--------------------------------

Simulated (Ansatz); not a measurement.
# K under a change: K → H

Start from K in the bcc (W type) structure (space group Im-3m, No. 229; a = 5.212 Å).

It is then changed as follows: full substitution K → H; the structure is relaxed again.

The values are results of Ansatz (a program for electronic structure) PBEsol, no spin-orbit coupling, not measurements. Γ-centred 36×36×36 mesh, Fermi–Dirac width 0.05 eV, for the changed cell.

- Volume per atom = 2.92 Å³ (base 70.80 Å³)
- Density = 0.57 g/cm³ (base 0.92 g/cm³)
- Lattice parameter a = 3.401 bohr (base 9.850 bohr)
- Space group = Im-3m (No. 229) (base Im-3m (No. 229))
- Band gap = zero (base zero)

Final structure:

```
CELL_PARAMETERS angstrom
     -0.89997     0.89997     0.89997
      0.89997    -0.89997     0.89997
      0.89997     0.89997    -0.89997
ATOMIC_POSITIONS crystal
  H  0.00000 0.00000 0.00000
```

--------------------------------

**ASSIGNED TASK**
Return each line above exactly as it appears.

**SOLUTION**
Simulated (Ansatz); not a measurement.
# K under a change: K → H

Start from K in the bcc (W type) structure (space group Im-3m, No. 229; a = 5.212 Å).

It is then changed as follows: full substitution K → H; the structure is relaxed again.

The values are results of Ansatz (a program for electronic structure) PBEsol, no spin-orbit coupling, not measurements. Γ-centred 36×36×36 mesh, Fermi–Dirac width 0.05 eV, for the changed cell.

- Volume per atom = 2.92 Å³ (base 70.80 Å³)
- Density = 0.57 g/cm³ (base 0.92 g/cm³)
- Lattice parameter a = 3.401 bohr (base 9.850 bohr)
- Space group = Im-3m (No. 229) (base Im-3m (No. 229))
- Band gap = zero (base zero)

Final structure:

```
CELL_PARAMETERS angstrom
     -0.89997     0.89997     0.89997
      0.89997    -0.89997     0.89997
      0.89997     0.89997    -0.89997
ATOMIC_POSITIONS crystal
  H  0.00000 0.00000 0.00000
```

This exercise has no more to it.